- _Requirement_
Each of the records that follow needs an exact reproduction.

- _Excerpted data_
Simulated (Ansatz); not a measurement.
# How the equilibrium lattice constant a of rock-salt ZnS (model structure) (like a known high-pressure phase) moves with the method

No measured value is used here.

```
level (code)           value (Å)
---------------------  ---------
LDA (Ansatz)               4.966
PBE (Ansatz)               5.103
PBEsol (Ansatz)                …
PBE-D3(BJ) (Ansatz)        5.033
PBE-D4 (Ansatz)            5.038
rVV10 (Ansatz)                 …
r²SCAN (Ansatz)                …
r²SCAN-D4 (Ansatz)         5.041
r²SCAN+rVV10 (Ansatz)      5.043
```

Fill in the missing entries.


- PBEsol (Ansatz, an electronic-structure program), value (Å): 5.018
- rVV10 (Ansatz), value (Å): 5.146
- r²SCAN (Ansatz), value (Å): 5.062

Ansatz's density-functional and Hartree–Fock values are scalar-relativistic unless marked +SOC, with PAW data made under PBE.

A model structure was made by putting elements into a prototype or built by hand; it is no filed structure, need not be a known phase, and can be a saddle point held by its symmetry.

- _Exercise response_
Simulated (Ansatz); not a measurement.
# How the equilibrium lattice constant a of rock-salt ZnS (model structure) (like a known high-pressure phase) moves with the method

No measured value is used here.

```
level (code)           value (Å)
---------------------  ---------
LDA (Ansatz)               4.966
PBE (Ansatz)               5.103
PBEsol (Ansatz)                …
PBE-D3(BJ) (Ansatz)        5.033
PBE-D4 (Ansatz)            5.038
rVV10 (Ansatz)                 …
r²SCAN (Ansatz)                …
r²SCAN-D4 (Ansatz)         5.041
r²SCAN+rVV10 (Ansatz)      5.043
```

Fill in the missing entries.


- PBEsol (Ansatz, an electronic-structure program), value (Å): 5.018
- rVV10 (Ansatz), value (Å): 5.146
- r²SCAN (Ansatz), value (Å): 5.062

Ansatz's density-functional and Hartree–Fock values are scalar-relativistic unless marked +SOC, with PAW data made under PBE.

A model structure was made by putting elements into a prototype or built by hand; it is no filed structure, need not be a known phase, and can be a saddle point held by its symmetry.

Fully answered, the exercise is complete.